Assignment: Reproduce, exactly and in full, only the lines below from the one containing "The run is started by" through the one containing "Problem. Estimate the wall time of this run.".

*** Block opens ***

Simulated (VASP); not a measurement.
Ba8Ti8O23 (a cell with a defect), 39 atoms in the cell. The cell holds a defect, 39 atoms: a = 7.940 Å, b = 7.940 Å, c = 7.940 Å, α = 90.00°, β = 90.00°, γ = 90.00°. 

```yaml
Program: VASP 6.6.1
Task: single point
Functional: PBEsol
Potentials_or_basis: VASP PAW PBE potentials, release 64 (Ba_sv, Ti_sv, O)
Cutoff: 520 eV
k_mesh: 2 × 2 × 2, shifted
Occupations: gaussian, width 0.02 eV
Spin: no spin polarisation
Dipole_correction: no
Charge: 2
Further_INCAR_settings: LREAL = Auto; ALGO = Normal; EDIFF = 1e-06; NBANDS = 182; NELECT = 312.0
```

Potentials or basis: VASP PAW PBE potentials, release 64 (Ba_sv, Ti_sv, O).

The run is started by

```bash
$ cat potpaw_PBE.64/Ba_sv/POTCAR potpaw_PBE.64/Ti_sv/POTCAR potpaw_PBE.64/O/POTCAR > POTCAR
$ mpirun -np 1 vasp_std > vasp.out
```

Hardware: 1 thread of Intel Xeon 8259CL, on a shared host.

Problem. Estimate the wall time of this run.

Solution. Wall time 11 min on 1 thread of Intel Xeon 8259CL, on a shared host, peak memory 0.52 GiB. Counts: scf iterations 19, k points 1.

*** Block closes ***

Task output:
The run is started by

```bash
$ cat potpaw_PBE.64/Ba_sv/POTCAR potpaw_PBE.64/Ti_sv/POTCAR potpaw_PBE.64/O/POTCAR > POTCAR
$ mpirun -np 1 vasp_std > vasp.out
```

Hardware: 1 thread of Intel Xeon 8259CL, on a shared host.

Problem. Estimate the wall time of this run.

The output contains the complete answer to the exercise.